• DATA EXCERPTS:
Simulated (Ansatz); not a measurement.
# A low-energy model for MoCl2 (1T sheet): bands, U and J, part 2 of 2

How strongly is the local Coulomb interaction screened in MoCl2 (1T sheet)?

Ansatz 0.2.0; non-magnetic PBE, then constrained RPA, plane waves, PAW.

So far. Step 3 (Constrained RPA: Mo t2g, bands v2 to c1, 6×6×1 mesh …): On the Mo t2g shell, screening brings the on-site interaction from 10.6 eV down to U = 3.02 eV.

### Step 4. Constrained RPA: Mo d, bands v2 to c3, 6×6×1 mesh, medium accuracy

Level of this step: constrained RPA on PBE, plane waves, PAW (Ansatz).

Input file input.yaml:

• ASSIGNMENT:
Only an exact retyping of the full data will do.

• WRITTEN RESPONSE:
Simulated (Ansatz); not a measurement.
# A low-energy model for MoCl2 (1T sheet): bands, U and J, part 2 of 2

How strongly is the local Coulomb interaction screened in MoCl2 (1T sheet)?

Ansatz 0.2.0; non-magnetic PBE, then constrained RPA, plane waves, PAW.

So far. Step 3 (Constrained RPA: Mo t2g, bands v2 to c1, 6×6×1 mesh …): On the Mo t2g shell, screening brings the on-site interaction from 10.6 eV down to U = 3.02 eV.

### Step 4. Constrained RPA: Mo d, bands v2 to c3, 6×6×1 mesh, medium accuracy

Level of this step: constrained RPA on PBE, plane waves, PAW (Ansatz).

Input file input.yaml:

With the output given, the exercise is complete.